MATERIAL SUPPLIED:
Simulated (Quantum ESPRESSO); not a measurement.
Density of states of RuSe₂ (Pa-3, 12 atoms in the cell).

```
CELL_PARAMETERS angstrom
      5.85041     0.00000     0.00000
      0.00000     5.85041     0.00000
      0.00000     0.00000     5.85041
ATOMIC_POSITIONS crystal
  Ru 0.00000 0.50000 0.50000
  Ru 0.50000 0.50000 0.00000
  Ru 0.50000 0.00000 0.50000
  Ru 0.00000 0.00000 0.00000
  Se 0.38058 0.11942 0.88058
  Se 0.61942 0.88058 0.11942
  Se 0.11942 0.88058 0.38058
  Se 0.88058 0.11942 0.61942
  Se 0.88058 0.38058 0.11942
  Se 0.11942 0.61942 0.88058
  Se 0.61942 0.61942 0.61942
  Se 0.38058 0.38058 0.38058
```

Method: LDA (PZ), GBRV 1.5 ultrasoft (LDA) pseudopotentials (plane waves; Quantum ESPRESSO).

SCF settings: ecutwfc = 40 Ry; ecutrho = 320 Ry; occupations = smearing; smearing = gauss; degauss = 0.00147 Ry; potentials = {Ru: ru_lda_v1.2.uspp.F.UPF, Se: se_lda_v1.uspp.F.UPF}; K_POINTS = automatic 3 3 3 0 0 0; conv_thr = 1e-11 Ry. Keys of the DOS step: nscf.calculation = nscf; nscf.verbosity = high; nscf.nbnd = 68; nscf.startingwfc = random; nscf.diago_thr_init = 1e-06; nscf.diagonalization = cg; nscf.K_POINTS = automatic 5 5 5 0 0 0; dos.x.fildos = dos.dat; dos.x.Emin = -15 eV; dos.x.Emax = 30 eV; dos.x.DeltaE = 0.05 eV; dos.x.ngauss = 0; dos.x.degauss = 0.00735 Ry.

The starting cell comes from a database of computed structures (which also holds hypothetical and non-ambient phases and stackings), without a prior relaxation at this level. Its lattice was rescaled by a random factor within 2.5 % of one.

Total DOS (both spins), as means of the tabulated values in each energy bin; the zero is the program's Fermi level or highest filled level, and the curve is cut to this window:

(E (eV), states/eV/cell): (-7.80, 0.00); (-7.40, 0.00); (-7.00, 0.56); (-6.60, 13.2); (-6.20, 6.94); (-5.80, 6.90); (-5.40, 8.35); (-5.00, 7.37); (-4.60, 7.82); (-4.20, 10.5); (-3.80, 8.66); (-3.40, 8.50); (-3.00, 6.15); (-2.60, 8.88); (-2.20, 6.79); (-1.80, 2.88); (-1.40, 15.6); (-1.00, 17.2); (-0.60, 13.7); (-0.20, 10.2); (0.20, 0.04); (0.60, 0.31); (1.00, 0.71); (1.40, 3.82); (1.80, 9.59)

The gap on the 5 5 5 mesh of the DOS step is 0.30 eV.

ASSIGNED TASK:
The lines to retype, exactly and only, run from the first line of the material through the line with "Method: LDA (PZ), GBRV".

WRITTEN REPLY:
Simulated (Quantum ESPRESSO); not a measurement.
Density of states of RuSe₂ (Pa-3, 12 atoms in the cell).

```
CELL_PARAMETERS angstrom
      5.85041     0.00000     0.00000
      0.00000     5.85041     0.00000
      0.00000     0.00000     5.85041
ATOMIC_POSITIONS crystal
  Ru 0.00000 0.50000 0.50000
  Ru 0.50000 0.50000 0.00000
  Ru 0.50000 0.00000 0.50000
  Ru 0.00000 0.00000 0.00000
  Se 0.38058 0.11942 0.88058
  Se 0.61942 0.88058 0.11942
  Se 0.11942 0.88058 0.38058
  Se 0.88058 0.11942 0.61942
  Se 0.88058 0.38058 0.11942
  Se 0.11942 0.61942 0.88058
  Se 0.61942 0.61942 0.61942
  Se 0.38058 0.38058 0.38058
```

Method: LDA (PZ), GBRV 1.5 ultrasoft (LDA) pseudopotentials (plane waves; Quantum ESPRESSO).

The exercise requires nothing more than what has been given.